> [ACTIVITY]:
Repeat the lines from the line with "2 stationary structures" to the line with "Rank them by energy, lowest first." in the listing below, keeping both end lines and adding nothing.

> [RECORDS PROVIDED]:
________________________
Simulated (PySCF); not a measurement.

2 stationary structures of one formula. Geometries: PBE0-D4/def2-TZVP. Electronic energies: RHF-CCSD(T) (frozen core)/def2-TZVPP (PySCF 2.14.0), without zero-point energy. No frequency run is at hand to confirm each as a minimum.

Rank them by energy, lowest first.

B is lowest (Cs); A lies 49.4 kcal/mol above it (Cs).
________________________

> [EXPECTED ANSWER]:
2 stationary structures of one formula. Geometries: PBE0-D4/def2-TZVP. Electronic energies: RHF-CCSD(T) (frozen core)/def2-TZVPP (PySCF 2.14.0), without zero-point energy. No frequency run is at hand to confirm each as a minimum.

Rank them by energy, lowest first.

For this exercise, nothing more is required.